┌──
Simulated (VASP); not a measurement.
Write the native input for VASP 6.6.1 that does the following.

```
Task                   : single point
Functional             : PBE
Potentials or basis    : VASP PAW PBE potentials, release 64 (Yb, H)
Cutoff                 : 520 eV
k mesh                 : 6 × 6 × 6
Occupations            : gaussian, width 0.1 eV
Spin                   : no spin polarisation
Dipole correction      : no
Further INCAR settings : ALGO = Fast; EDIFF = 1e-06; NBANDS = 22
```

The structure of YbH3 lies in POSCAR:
└──

▶ _Work task_:
Output an exact copy of each record.

▶ _Worked solution_:
Simulated (VASP); not a measurement.
Write the native input for VASP 6.6.1 that does the following.

```
Task                   : single point
Functional             : PBE
Potentials or basis    : VASP PAW PBE potentials, release 64 (Yb, H)
Cutoff                 : 520 eV
k mesh                 : 6 × 6 × 6
Occupations            : gaussian, width 0.1 eV
Spin                   : no spin polarisation
Dipole correction      : no
Further INCAR settings : ALGO = Fast; EDIFF = 1e-06; NBANDS = 22
```

The structure of YbH3 lies in POSCAR:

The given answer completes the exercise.